TASK ITEM:
How does the data below read from its first line through the line containing "- Spin: not polarised"? Print those lines exactly.

=== Section Start ===

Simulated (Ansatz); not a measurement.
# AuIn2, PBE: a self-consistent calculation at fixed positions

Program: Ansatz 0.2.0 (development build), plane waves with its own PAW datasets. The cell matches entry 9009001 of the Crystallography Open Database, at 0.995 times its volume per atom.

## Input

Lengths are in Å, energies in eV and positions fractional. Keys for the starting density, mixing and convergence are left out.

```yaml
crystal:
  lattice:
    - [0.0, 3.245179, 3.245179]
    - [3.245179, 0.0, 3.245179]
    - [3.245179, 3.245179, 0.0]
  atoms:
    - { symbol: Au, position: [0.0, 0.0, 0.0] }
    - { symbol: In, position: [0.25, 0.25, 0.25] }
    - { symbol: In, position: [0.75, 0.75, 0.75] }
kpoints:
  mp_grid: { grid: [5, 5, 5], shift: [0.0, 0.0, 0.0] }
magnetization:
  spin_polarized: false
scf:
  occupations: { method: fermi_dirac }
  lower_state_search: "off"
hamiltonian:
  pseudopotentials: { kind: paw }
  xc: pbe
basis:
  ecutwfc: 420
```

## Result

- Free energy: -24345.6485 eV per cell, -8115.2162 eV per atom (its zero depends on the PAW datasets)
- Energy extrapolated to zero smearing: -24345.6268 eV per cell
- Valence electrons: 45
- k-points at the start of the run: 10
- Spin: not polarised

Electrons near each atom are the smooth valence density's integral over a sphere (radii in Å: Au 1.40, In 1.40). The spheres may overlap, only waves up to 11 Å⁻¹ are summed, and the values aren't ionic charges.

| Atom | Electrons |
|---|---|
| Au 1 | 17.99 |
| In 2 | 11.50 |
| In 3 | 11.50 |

=== Section End ===

TASK SOLUTION:
Simulated (Ansatz); not a measurement.
# AuIn2, PBE: a self-consistent calculation at fixed positions

Program: Ansatz 0.2.0 (development build), plane waves with its own PAW datasets. The cell matches entry 9009001 of the Crystallography Open Database, at 0.995 times its volume per atom.

## Input

Lengths are in Å, energies in eV and positions fractional. Keys for the starting density, mixing and convergence are left out.

```yaml
crystal:
  lattice:
    - [0.0, 3.245179, 3.245179]
    - [3.245179, 0.0, 3.245179]
    - [3.245179, 3.245179, 0.0]
  atoms:
    - { symbol: Au, position: [0.0, 0.0, 0.0] }
    - { symbol: In, position: [0.25, 0.25, 0.25] }
    - { symbol: In, position: [0.75, 0.75, 0.75] }
kpoints:
  mp_grid: { grid: [5, 5, 5], shift: [0.0, 0.0, 0.0] }
magnetization:
  spin_polarized: false
scf:
  occupations: { method: fermi_dirac }
  lower_state_search: "off"
hamiltonian:
  pseudopotentials: { kind: paw }
  xc: pbe
basis:
  ecutwfc: 420
```

## Result

- Free energy: -24345.6485 eV per cell, -8115.2162 eV per atom (its zero depends on the PAW datasets)
- Energy extrapolated to zero smearing: -24345.6268 eV per cell
- Valence electrons: 45
- k-points at the start of the run: 10
- Spin: not polarised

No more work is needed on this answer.